MATERIAL PROVIDED -
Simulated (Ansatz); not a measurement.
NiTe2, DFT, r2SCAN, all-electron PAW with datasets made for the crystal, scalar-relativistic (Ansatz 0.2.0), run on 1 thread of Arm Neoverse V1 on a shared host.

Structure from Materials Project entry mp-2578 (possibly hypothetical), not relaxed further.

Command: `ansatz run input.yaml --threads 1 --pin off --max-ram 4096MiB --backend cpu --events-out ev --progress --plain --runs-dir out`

ASSIGNMENT - Output exactly the leading lines of the data, up to and including the line marked by "Structure from Materials".

ANSWER SECTION -
Simulated (Ansatz); not a measurement.
NiTe2, DFT, r2SCAN, all-electron PAW with datasets made for the crystal, scalar-relativistic (Ansatz 0.2.0), run on 1 thread of Arm Neoverse V1 on a shared host.

Structure from Materials Project entry mp-2578 (possibly hypothetical), not relaxed further.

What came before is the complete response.